Top of STORED DATA
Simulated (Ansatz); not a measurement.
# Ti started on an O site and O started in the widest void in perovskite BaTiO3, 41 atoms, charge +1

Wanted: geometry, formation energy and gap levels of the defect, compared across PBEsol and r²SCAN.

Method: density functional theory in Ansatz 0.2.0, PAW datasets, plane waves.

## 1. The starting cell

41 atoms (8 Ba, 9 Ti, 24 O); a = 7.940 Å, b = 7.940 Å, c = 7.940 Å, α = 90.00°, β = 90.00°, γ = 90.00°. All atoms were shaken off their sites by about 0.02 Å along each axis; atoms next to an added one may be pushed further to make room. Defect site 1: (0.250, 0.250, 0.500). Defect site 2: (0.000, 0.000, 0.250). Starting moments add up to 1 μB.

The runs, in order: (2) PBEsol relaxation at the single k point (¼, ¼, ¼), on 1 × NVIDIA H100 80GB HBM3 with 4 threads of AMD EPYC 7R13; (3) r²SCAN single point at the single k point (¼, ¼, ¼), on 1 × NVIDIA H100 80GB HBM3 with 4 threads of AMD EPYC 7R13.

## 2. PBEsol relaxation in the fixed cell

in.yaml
Bottom of STORED DATA

WORK INSTRUCTION: Above are the entries. Copy exactly the part that opens with the line containing "The runs, in" and closes with the line containing "## 2. PBEsol relaxation in the fixed cell", and no more.

TASK OUTPUT:
The runs, in order: (2) PBEsol relaxation at the single k point (¼, ¼, ¼), on 1 × NVIDIA H100 80GB HBM3 with 4 threads of AMD EPYC 7R13; (3) r²SCAN single point at the single k point (¼, ¼, ¼), on 1 × NVIDIA H100 80GB HBM3 with 4 threads of AMD EPYC 7R13.

## 2. PBEsol relaxation in the fixed cell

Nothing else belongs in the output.